◆ **WORK ITEM**
Repeat exactly, and only, the lines below starting at the line that contains "- k mesh: 8 × 8 × 8" and ending at the line that contains "to 0.05 Å).", inclusive of both.

++++ MATERIAL SHOWN

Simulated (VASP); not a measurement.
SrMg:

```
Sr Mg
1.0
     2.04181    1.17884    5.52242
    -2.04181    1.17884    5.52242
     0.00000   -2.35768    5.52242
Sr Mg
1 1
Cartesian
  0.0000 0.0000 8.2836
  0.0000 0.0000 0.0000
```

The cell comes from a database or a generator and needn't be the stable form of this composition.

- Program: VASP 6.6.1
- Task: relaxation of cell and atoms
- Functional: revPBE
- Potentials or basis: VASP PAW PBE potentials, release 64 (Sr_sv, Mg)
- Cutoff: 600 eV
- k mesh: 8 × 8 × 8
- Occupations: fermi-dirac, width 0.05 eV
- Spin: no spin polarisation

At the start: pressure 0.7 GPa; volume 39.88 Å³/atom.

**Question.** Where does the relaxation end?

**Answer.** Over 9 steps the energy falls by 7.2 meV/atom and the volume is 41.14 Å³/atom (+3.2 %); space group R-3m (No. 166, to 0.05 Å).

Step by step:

++++++++

◆ **ANSWER SECTION**
- k mesh: 8 × 8 × 8
- Occupations: fermi-dirac, width 0.05 eV
- Spin: no spin polarisation

At the start: pressure 0.7 GPa; volume 39.88 Å³/atom.

**Question.** Where does the relaxation end?

**Answer.** Over 9 steps the energy falls by 7.2 meV/atom and the volume is 41.14 Å³/atom (+3.2 %); space group R-3m (No. 166, to 0.05 Å).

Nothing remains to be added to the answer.